- Data provided:
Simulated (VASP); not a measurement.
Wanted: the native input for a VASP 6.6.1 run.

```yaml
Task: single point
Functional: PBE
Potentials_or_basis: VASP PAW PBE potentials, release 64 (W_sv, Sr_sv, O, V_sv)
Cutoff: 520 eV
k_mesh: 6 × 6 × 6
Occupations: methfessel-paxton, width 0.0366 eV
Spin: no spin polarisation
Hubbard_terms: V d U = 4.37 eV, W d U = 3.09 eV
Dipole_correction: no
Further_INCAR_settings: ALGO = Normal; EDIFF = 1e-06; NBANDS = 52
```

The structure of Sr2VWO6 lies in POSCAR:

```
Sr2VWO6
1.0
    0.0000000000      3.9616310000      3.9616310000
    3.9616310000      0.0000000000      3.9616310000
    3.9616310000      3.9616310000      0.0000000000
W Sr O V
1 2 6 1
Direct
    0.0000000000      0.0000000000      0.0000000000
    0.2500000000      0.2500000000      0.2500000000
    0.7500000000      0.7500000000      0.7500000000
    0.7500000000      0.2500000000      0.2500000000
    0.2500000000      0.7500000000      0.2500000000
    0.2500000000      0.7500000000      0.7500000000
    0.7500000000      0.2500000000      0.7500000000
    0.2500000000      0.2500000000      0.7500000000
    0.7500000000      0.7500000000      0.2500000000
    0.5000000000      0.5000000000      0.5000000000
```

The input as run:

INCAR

- Assigned task: Please return the data above exactly as given.

- Exercise result:
Simulated (VASP); not a measurement.
Wanted: the native input for a VASP 6.6.1 run.

```yaml
Task: single point
Functional: PBE
Potentials_or_basis: VASP PAW PBE potentials, release 64 (W_sv, Sr_sv, O, V_sv)
Cutoff: 520 eV
k_mesh: 6 × 6 × 6
Occupations: methfessel-paxton, width 0.0366 eV
Spin: no spin polarisation
Hubbard_terms: V d U = 4.37 eV, W d U = 3.09 eV
Dipole_correction: no
Further_INCAR_settings: ALGO = Normal; EDIFF = 1e-06; NBANDS = 52
```

The structure of Sr2VWO6 lies in POSCAR:

```
Sr2VWO6
1.0
    0.0000000000      3.9616310000      3.9616310000
    3.9616310000      0.0000000000      3.9616310000
    3.9616310000      3.9616310000      0.0000000000
W Sr O V
1 2 6 1
Direct
    0.0000000000      0.0000000000      0.0000000000
    0.2500000000      0.2500000000      0.2500000000
    0.7500000000      0.7500000000      0.7500000000
    0.7500000000      0.2500000000      0.2500000000
    0.2500000000      0.7500000000      0.2500000000
    0.2500000000      0.7500000000      0.7500000000
    0.7500000000      0.2500000000      0.7500000000
    0.2500000000      0.2500000000      0.7500000000
    0.7500000000      0.7500000000      0.2500000000
    0.5000000000      0.5000000000      0.5000000000
```

The input as run:

INCAR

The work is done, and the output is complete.